PROVIDED INFORMATION
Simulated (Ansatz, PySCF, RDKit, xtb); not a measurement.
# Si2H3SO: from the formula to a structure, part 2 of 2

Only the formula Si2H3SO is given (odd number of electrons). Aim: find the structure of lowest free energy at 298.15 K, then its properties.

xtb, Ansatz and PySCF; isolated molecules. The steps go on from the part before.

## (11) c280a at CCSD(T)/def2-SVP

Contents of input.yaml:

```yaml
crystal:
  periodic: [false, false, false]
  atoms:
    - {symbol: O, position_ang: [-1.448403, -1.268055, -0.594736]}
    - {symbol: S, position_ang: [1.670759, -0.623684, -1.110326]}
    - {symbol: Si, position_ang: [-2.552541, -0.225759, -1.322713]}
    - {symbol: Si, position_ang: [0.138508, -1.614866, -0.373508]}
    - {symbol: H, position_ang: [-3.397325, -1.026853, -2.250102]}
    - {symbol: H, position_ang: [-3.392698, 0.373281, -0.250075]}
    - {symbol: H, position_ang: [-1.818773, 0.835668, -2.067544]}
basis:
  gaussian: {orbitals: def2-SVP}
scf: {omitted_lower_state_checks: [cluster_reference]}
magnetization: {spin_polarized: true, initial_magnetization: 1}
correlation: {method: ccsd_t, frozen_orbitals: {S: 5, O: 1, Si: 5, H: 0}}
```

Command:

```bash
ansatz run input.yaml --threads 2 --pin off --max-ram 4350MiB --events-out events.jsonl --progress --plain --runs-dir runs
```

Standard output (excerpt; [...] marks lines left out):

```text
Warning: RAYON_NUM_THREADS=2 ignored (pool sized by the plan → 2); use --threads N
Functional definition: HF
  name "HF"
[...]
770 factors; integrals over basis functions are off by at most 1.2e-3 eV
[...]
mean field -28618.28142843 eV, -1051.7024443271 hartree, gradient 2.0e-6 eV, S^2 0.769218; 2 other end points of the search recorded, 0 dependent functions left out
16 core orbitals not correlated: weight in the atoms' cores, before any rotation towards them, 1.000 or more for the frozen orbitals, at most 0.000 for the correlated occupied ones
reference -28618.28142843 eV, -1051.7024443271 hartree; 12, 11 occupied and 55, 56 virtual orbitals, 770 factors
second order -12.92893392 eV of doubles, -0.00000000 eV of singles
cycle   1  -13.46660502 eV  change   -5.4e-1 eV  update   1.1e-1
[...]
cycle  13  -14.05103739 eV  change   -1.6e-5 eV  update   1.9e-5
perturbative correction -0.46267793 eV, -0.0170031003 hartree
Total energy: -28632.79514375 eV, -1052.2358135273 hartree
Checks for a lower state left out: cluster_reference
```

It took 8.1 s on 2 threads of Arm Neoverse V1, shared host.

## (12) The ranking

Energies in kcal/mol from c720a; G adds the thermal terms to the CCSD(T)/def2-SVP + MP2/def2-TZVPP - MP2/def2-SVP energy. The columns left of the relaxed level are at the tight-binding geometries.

ACTION ITEM
Only the lines from the beginning of the data above through the line containing "Only the formula" should be repeated, exactly as they appear.

ANSWER SPACE
Simulated (Ansatz, PySCF, RDKit, xtb); not a measurement.
# Si2H3SO: from the formula to a structure, part 2 of 2

Only the formula Si2H3SO is given (odd number of electrons). Aim: find the structure of lowest free energy at 298.15 K, then its properties.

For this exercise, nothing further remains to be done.